> _Work request_
Copy out every record below with complete accuracy.

Segment Start: Raw data

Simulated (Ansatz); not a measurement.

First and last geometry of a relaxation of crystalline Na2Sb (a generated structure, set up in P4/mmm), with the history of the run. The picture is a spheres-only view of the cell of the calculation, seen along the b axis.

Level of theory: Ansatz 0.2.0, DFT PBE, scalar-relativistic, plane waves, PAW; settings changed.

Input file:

Segment End: Raw data

> _Response box_
Simulated (Ansatz); not a measurement.

First and last geometry of a relaxation of crystalline Na2Sb (a generated structure, set up in P4/mmm), with the history of the run. The picture is a spheres-only view of the cell of the calculation, seen along the b axis.

Level of theory: Ansatz 0.2.0, DFT PBE, scalar-relativistic, plane waves, PAW; settings changed.

Input file:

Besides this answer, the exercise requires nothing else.